## Supplied material
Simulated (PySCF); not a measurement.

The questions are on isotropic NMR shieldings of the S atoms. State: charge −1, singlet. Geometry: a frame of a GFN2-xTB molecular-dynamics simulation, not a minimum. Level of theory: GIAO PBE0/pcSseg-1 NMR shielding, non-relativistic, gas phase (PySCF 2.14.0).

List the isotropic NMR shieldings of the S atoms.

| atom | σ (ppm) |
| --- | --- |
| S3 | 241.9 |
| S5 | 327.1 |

## Action item
Your task is to restate, word for word, the lines from the beginning of the records to the line with "S3 | 241.9 |", inclusive.

## Exercise answer
Simulated (PySCF); not a measurement.

The questions are on isotropic NMR shieldings of the S atoms. State: charge −1, singlet. Geometry: a frame of a GFN2-xTB molecular-dynamics simulation, not a minimum. Level of theory: GIAO PBE0/pcSseg-1 NMR shielding, non-relativistic, gas phase (PySCF 2.14.0).

List the isotropic NMR shieldings of the S atoms.

| atom | σ (ppm) |
| --- | --- |
| S3 | 241.9 |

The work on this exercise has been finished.